(SUPPLIED INFORMATION):
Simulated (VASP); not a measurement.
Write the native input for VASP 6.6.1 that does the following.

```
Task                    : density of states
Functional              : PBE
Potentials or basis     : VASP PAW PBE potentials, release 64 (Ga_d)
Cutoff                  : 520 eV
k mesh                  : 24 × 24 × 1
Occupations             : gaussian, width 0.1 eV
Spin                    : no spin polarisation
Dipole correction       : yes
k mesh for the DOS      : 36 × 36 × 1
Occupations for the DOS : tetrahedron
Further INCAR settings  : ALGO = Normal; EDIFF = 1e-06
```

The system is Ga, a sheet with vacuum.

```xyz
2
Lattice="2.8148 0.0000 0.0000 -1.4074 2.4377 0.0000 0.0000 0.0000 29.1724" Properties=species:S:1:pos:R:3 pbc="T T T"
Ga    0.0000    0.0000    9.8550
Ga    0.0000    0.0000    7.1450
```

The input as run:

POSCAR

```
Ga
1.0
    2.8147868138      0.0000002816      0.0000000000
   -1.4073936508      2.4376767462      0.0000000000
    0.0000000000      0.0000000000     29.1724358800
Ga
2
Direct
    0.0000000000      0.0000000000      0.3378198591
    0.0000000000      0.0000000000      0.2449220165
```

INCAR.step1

(ACTION ITEM): Quote all of the entries verbatim.

(RESPONSE AREA):
Simulated (VASP); not a measurement.
Write the native input for VASP 6.6.1 that does the following.

```
Task                    : density of states
Functional              : PBE
Potentials or basis     : VASP PAW PBE potentials, release 64 (Ga_d)
Cutoff                  : 520 eV
k mesh                  : 24 × 24 × 1
Occupations             : gaussian, width 0.1 eV
Spin                    : no spin polarisation
Dipole correction       : yes
k mesh for the DOS      : 36 × 36 × 1
Occupations for the DOS : tetrahedron
Further INCAR settings  : ALGO = Normal; EDIFF = 1e-06
```

The system is Ga, a sheet with vacuum.

```xyz
2
Lattice="2.8148 0.0000 0.0000 -1.4074 2.4377 0.0000 0.0000 0.0000 29.1724" Properties=species:S:1:pos:R:3 pbc="T T T"
Ga    0.0000    0.0000    9.8550
Ga    0.0000    0.0000    7.1450
```

The input as run:

POSCAR

```
Ga
1.0
    2.8147868138      0.0000002816      0.0000000000
   -1.4073936508      2.4376767462      0.0000000000
    0.0000000000      0.0000000000     29.1724358800
Ga
2
Direct
    0.0000000000      0.0000000000      0.3378198591
    0.0000000000      0.0000000000      0.2449220165
```

INCAR.step1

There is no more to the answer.